Assigned task: Please give back, word for word, each line from the start of the entries through the one in which "Question: What does" is found.

Source information:
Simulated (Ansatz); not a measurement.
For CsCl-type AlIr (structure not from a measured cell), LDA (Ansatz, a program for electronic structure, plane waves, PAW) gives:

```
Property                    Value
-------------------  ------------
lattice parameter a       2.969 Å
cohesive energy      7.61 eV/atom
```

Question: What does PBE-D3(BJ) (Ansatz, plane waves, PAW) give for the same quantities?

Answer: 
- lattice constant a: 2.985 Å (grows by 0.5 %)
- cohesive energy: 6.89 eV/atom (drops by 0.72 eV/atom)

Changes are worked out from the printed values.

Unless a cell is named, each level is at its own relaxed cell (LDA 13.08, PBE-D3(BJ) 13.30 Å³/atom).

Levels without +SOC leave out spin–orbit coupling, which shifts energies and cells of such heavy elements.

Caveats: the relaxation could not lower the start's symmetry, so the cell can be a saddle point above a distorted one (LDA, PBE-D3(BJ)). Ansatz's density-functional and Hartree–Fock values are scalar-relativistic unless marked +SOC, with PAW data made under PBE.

Task response:
Simulated (Ansatz); not a measurement.
For CsCl-type AlIr (structure not from a measured cell), LDA (Ansatz, a program for electronic structure, plane waves, PAW) gives:

```
Property                    Value
-------------------  ------------
lattice parameter a       2.969 Å
cohesive energy      7.61 eV/atom
```

Question: What does PBE-D3(BJ) (Ansatz, plane waves, PAW) give for the same quantities?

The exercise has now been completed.